Work item
Starting at the top of the records, output every line through the one that contains "x: gas mole", keeping each exactly as it appears.

Entries provided
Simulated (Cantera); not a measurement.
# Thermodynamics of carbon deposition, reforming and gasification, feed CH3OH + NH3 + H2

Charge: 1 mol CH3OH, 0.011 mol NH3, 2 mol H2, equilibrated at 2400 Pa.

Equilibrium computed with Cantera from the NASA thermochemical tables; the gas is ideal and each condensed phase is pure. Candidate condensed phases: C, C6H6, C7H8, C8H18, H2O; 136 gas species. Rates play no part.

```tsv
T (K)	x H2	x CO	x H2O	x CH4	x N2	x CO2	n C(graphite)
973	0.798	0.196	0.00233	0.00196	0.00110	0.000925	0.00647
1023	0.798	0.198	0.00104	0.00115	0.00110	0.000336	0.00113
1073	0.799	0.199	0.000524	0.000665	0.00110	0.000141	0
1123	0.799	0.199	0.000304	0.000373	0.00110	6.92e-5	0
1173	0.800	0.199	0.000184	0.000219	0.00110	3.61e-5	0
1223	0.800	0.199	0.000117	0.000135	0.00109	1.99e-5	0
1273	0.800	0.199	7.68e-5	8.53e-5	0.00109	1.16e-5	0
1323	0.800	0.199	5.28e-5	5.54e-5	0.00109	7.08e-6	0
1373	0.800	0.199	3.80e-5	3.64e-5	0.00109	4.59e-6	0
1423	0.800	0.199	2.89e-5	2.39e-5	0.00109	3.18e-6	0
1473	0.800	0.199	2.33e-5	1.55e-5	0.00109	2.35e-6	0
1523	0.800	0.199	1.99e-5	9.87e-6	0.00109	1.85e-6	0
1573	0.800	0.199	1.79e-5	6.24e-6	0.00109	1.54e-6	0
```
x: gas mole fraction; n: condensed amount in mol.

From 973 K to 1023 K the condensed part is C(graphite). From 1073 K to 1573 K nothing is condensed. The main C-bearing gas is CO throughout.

Problem solution
Simulated (Cantera); not a measurement.
# Thermodynamics of carbon deposition, reforming and gasification, feed CH3OH + NH3 + H2

Charge: 1 mol CH3OH, 0.011 mol NH3, 2 mol H2, equilibrated at 2400 Pa.

Equilibrium computed with Cantera from the NASA thermochemical tables; the gas is ideal and each condensed phase is pure. Candidate condensed phases: C, C6H6, C7H8, C8H18, H2O; 136 gas species. Rates play no part.

```tsv
T (K)	x H2	x CO	x H2O	x CH4	x N2	x CO2	n C(graphite)
973	0.798	0.196	0.00233	0.00196	0.00110	0.000925	0.00647
1023	0.798	0.198	0.00104	0.00115	0.00110	0.000336	0.00113
1073	0.799	0.199	0.000524	0.000665	0.00110	0.000141	0
1123	0.799	0.199	0.000304	0.000373	0.00110	6.92e-5	0
1173	0.800	0.199	0.000184	0.000219	0.00110	3.61e-5	0
1223	0.800	0.199	0.000117	0.000135	0.00109	1.99e-5	0
1273	0.800	0.199	7.68e-5	8.53e-5	0.00109	1.16e-5	0
1323	0.800	0.199	5.28e-5	5.54e-5	0.00109	7.08e-6	0
1373	0.800	0.199	3.80e-5	3.64e-5	0.00109	4.59e-6	0
1423	0.800	0.199	2.89e-5	2.39e-5	0.00109	3.18e-6	0
1473	0.800	0.199	2.33e-5	1.55e-5	0.00109	2.35e-6	0
1523	0.800	0.199	1.99e-5	9.87e-6	0.00109	1.85e-6	0
1573	0.800	0.199	1.79e-5	6.24e-6	0.00109	1.54e-6	0
```
x: gas mole fraction; n: condensed amount in mol.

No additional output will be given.